★ ★ ★

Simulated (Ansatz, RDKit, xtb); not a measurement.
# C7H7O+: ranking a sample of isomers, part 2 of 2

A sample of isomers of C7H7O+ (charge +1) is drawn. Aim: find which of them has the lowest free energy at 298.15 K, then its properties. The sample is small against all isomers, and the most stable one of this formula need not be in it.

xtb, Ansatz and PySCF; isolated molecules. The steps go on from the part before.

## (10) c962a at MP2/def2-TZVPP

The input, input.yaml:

★ ★ ★

■ Work task: Extract the full set of entries word for word.

■ Response:
Simulated (Ansatz, RDKit, xtb); not a measurement.
# C7H7O+: ranking a sample of isomers, part 2 of 2

A sample of isomers of C7H7O+ (charge +1) is drawn. Aim: find which of them has the lowest free energy at 298.15 K, then its properties. The sample is small against all isomers, and the most stable one of this formula need not be in it.

xtb, Ansatz and PySCF; isolated molecules. The steps go on from the part before.

## (10) c962a at MP2/def2-TZVPP

The input, input.yaml:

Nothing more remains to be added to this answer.